*WORK INSTRUCTION:* Exact repetition is required: output every record in full.

*DATASET RECORDS:*
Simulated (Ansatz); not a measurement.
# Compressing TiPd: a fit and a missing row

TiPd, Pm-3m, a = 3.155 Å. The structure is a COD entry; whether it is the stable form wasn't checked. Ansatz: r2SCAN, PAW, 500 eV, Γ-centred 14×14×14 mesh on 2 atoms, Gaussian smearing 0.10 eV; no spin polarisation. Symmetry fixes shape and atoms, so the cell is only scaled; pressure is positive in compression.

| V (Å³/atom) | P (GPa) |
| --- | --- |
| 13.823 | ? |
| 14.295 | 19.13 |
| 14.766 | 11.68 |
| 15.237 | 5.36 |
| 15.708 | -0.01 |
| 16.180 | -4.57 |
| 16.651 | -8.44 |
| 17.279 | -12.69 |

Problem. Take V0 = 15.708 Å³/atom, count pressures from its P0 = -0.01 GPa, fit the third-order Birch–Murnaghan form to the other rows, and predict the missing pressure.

*ANSWER SPACE:*
Simulated (Ansatz); not a measurement.
# Compressing TiPd: a fit and a missing row

TiPd, Pm-3m, a = 3.155 Å. The structure is a COD entry; whether it is the stable form wasn't checked. Ansatz: r2SCAN, PAW, 500 eV, Γ-centred 14×14×14 mesh on 2 atoms, Gaussian smearing 0.10 eV; no spin polarisation. Symmetry fixes shape and atoms, so the cell is only scaled; pressure is positive in compression.

| V (Å³/atom) | P (GPa) |
| --- | --- |
| 13.823 | ? |
| 14.295 | 19.13 |
| 14.766 | 11.68 |
| 15.237 | 5.36 |
| 15.708 | -0.01 |
| 16.180 | -4.57 |
| 16.651 | -8.44 |
| 17.279 | -12.69 |

Problem. Take V0 = 15.708 Å³/atom, count pressures from its P0 = -0.01 GPa, fit the third-order Birch–Murnaghan form to the other rows, and predict the missing pressure.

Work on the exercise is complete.